*Work instruction*. Each line from the beginning of the entries below through the line that includes "# ClLuO4Bi2, a" must be returned exactly as given.

*Recorded data*.
# # # #

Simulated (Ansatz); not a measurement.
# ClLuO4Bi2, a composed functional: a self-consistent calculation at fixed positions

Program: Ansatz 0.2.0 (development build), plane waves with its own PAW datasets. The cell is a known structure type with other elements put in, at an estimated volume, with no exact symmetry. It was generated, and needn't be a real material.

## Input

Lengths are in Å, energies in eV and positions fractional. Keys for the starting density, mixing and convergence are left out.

# # # #

*Exercise output*.
Simulated (Ansatz); not a measurement.
# ClLuO4Bi2, a composed functional: a self-consistent calculation at fixed positions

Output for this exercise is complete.